- **Exercise**
From the first line of the entries below, reproduce everything exactly through the line with "the formation energy.", and nothing more.

───── Data section ─────

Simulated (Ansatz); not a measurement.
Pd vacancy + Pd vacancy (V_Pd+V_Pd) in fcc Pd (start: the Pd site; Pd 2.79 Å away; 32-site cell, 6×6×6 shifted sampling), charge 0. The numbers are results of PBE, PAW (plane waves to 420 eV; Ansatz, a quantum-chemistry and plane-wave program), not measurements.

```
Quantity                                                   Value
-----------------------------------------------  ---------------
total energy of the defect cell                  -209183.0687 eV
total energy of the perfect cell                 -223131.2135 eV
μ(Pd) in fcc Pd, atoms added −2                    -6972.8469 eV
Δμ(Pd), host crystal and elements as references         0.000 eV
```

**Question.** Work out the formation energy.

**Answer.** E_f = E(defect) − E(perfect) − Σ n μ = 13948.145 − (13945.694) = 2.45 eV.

─────

- **Your solution**
Simulated (Ansatz); not a measurement.
Pd vacancy + Pd vacancy (V_Pd+V_Pd) in fcc Pd (start: the Pd site; Pd 2.79 Å away; 32-site cell, 6×6×6 shifted sampling), charge 0. The numbers are results of PBE, PAW (plane waves to 420 eV; Ansatz, a quantum-chemistry and plane-wave program), not measurements.

```
Quantity                                                   Value
-----------------------------------------------  ---------------
total energy of the defect cell                  -209183.0687 eV
total energy of the perfect cell                 -223131.2135 eV
μ(Pd) in fcc Pd, atoms added −2                    -6972.8469 eV
Δμ(Pd), host crystal and elements as references         0.000 eV
```

**Question.** Work out the formation energy.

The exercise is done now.